# TASK ITEM
A faithful copy of all the data below, please; leave no line out.

# DATA RECORDS
-*-

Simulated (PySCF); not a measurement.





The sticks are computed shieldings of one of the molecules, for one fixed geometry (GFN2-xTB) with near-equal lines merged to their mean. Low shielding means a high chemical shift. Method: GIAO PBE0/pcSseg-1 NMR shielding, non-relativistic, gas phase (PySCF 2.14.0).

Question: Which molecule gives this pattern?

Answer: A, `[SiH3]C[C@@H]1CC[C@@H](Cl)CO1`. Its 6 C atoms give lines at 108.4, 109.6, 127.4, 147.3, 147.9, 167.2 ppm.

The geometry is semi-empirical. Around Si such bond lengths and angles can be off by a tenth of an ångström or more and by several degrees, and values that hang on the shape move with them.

-*-

# RESPONSE AREA
Simulated (PySCF); not a measurement.





The sticks are computed shieldings of one of the molecules, for one fixed geometry (GFN2-xTB) with near-equal lines merged to their mean. Low shielding means a high chemical shift. Method: GIAO PBE0/pcSseg-1 NMR shielding, non-relativistic, gas phase (PySCF 2.14.0).

Question: Which molecule gives this pattern?

Answer: A, `[SiH3]C[C@@H]1CC[C@@H](Cl)CO1`. Its 6 C atoms give lines at 108.4, 109.6, 127.4, 147.3, 147.9, 167.2 ppm.

The geometry is semi-empirical. Around Si such bond lengths and angles can be off by a tenth of an ångström or more and by several degrees, and values that hang on the shape move with them.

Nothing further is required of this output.